__Work order__
Every record is to be restated exactly, with nothing left out.

__Record extracts__
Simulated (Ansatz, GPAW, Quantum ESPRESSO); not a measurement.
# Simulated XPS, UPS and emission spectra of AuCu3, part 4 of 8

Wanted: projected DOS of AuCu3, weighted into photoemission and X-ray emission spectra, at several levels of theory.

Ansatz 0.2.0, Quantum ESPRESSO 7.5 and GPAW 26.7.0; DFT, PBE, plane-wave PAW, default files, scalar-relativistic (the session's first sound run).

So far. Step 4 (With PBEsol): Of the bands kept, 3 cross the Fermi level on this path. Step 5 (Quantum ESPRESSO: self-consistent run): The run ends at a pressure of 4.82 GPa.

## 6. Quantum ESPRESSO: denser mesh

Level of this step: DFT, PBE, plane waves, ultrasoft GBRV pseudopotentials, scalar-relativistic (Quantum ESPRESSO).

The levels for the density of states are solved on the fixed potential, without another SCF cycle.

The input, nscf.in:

__Task output__
Simulated (Ansatz, GPAW, Quantum ESPRESSO); not a measurement.
# Simulated XPS, UPS and emission spectra of AuCu3, part 4 of 8

Wanted: projected DOS of AuCu3, weighted into photoemission and X-ray emission spectra, at several levels of theory.

Ansatz 0.2.0, Quantum ESPRESSO 7.5 and GPAW 26.7.0; DFT, PBE, plane-wave PAW, default files, scalar-relativistic (the session's first sound run).

So far. Step 4 (With PBEsol): Of the bands kept, 3 cross the Fermi level on this path. Step 5 (Quantum ESPRESSO: self-consistent run): The run ends at a pressure of 4.82 GPa.

## 6. Quantum ESPRESSO: denser mesh

Level of this step: DFT, PBE, plane waves, ultrasoft GBRV pseudopotentials, scalar-relativistic (Quantum ESPRESSO).

The levels for the density of states are solved on the fixed potential, without another SCF cycle.

The input, nscf.in:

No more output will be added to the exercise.